INFORMATION SUPPLIED:
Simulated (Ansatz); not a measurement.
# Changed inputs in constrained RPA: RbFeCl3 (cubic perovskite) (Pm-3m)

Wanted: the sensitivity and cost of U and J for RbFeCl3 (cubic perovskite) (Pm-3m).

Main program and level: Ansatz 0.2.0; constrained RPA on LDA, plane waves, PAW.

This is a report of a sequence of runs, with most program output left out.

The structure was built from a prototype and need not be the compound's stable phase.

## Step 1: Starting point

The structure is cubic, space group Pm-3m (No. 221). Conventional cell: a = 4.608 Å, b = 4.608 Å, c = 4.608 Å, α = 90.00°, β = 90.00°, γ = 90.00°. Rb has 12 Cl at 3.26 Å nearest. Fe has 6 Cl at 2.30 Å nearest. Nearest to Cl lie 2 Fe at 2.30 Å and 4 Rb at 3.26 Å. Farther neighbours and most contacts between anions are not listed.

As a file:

WORK TASK: Take the first line of the material above as the start and the line that contains "This is a report" as the end. Output only that span, every line exactly as it stands.

YOUR RESPONSE:
Simulated (Ansatz); not a measurement.
# Changed inputs in constrained RPA: RbFeCl3 (cubic perovskite) (Pm-3m)

Wanted: the sensitivity and cost of U and J for RbFeCl3 (cubic perovskite) (Pm-3m).

Main program and level: Ansatz 0.2.0; constrained RPA on LDA, plane waves, PAW.

This is a report of a sequence of runs, with most program output left out.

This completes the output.